◆ Records provided:
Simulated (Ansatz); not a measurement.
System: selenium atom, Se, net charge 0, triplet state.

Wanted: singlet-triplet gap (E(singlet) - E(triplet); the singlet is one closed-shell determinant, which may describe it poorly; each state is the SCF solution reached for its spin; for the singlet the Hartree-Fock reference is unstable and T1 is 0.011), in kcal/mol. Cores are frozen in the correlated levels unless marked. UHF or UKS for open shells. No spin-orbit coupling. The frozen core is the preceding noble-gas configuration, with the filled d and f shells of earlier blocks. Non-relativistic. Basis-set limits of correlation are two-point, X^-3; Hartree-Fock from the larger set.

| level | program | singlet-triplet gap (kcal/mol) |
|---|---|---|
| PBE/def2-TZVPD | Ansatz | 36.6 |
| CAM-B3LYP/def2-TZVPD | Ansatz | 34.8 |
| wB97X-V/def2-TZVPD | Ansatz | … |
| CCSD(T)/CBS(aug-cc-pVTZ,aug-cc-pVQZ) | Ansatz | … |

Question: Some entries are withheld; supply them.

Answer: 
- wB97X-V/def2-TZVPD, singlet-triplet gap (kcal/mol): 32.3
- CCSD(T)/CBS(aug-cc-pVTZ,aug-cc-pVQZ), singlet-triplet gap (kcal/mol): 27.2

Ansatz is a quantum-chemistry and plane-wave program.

◆ Action item:
The lines to extract from the data above begin with the line containing "Ansatz | 36.6 |" and end with the line containing "- wB97X-V/def2-TZVPD, singlet-triplet". Extract them exactly, including both.

◆ Written answer:
| PBE/def2-TZVPD | Ansatz | 36.6 |
| CAM-B3LYP/def2-TZVPD | Ansatz | 34.8 |
| wB97X-V/def2-TZVPD | Ansatz | … |
| CCSD(T)/CBS(aug-cc-pVTZ,aug-cc-pVQZ) | Ansatz | … |

Question: Some entries are withheld; supply them.

Answer: 
- wB97X-V/def2-TZVPD, singlet-triplet gap (kcal/mol): 32.3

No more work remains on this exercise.